#####

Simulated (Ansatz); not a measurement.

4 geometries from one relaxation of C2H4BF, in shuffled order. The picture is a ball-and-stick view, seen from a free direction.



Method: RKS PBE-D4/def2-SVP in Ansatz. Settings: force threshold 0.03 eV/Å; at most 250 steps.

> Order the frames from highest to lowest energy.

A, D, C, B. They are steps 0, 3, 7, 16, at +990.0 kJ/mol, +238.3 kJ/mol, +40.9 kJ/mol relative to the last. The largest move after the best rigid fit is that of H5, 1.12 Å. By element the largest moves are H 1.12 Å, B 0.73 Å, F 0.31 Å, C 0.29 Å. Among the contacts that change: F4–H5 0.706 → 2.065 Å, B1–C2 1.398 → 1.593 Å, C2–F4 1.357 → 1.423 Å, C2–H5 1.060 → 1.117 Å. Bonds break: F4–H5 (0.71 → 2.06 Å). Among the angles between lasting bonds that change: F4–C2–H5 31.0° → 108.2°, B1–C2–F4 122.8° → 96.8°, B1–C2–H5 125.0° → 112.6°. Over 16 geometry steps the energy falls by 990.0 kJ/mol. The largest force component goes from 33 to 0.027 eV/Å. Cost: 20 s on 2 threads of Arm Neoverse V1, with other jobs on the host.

#####

REQUIREMENT: Give back exactly the lines from the first line of the records through the line holding "to lowest energy.", including both of those lines and leaving out all others.

TASK SOLUTION:
Simulated (Ansatz); not a measurement.

4 geometries from one relaxation of C2H4BF, in shuffled order. The picture is a ball-and-stick view, seen from a free direction.



Method: RKS PBE-D4/def2-SVP in Ansatz. Settings: force threshold 0.03 eV/Å; at most 250 steps.

> Order the frames from highest to lowest energy.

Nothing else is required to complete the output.